**Work instruction**
Would you transcribe the data word for word?

**Material shown**
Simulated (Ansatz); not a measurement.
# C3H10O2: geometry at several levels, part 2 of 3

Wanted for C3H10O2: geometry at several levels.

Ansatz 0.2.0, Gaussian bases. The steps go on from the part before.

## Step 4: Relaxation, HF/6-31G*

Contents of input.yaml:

**Your solution**
Simulated (Ansatz); not a measurement.
# C3H10O2: geometry at several levels, part 2 of 3

Wanted for C3H10O2: geometry at several levels.

Ansatz 0.2.0, Gaussian bases. The steps go on from the part before.

## Step 4: Relaxation, HF/6-31G*

Contents of input.yaml:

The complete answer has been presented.